Exercise: Everything from the first line of the entries below through the line holding "0.000413 | 2.29e-9 |" must be printed exactly as written.

[Data for review]
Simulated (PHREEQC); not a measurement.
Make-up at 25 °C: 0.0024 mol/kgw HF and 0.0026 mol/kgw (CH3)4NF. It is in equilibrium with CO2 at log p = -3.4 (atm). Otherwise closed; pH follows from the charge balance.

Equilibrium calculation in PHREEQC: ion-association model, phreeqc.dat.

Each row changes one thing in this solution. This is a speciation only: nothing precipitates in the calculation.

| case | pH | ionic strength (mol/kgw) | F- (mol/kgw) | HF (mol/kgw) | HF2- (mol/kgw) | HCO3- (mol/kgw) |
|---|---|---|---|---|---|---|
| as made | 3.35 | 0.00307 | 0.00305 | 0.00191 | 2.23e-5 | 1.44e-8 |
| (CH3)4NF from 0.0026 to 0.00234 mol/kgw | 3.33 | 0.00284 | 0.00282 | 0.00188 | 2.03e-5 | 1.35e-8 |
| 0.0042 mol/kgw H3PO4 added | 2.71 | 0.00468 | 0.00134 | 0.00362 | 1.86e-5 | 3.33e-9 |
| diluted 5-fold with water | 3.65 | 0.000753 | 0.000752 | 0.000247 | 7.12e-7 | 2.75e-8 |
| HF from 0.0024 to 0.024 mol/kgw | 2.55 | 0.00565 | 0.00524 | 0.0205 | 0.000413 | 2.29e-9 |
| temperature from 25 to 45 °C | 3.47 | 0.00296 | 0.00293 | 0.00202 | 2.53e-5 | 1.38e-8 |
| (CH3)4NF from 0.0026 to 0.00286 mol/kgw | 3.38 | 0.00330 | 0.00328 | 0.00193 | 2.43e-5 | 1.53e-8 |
[/Data for review]

Exercise response:
Simulated (PHREEQC); not a measurement.
Make-up at 25 °C: 0.0024 mol/kgw HF and 0.0026 mol/kgw (CH3)4NF. It is in equilibrium with CO2 at log p = -3.4 (atm). Otherwise closed; pH follows from the charge balance.

Equilibrium calculation in PHREEQC: ion-association model, phreeqc.dat.

Each row changes one thing in this solution. This is a speciation only: nothing precipitates in the calculation.

| case | pH | ionic strength (mol/kgw) | F- (mol/kgw) | HF (mol/kgw) | HF2- (mol/kgw) | HCO3- (mol/kgw) |
|---|---|---|---|---|---|---|
| as made | 3.35 | 0.00307 | 0.00305 | 0.00191 | 2.23e-5 | 1.44e-8 |
| (CH3)4NF from 0.0026 to 0.00234 mol/kgw | 3.33 | 0.00284 | 0.00282 | 0.00188 | 2.03e-5 | 1.35e-8 |
| 0.0042 mol/kgw H3PO4 added | 2.71 | 0.00468 | 0.00134 | 0.00362 | 1.86e-5 | 3.33e-9 |
| diluted 5-fold with water | 3.65 | 0.000753 | 0.000752 | 0.000247 | 7.12e-7 | 2.75e-8 |
| HF from 0.0024 to 0.024 mol/kgw | 2.55 | 0.00565 | 0.00524 | 0.0205 | 0.000413 | 2.29e-9 |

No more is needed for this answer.